--- START ---
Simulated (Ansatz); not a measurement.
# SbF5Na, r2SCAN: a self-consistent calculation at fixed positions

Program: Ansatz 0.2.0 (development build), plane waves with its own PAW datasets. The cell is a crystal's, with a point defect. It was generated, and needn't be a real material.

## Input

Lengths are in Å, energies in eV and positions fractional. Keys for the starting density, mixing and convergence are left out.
--- END ---

Your answer should consist of every record, printed exactly as given.

_Your solution_:
Simulated (Ansatz); not a measurement.
# SbF5Na, r2SCAN: a self-consistent calculation at fixed positions

Program: Ansatz 0.2.0 (development build), plane waves with its own PAW datasets. The cell is a crystal's, with a point defect. It was generated, and needn't be a real material.

## Input

Lengths are in Å, energies in eV and positions fractional. Keys for the starting density, mixing and convergence are left out.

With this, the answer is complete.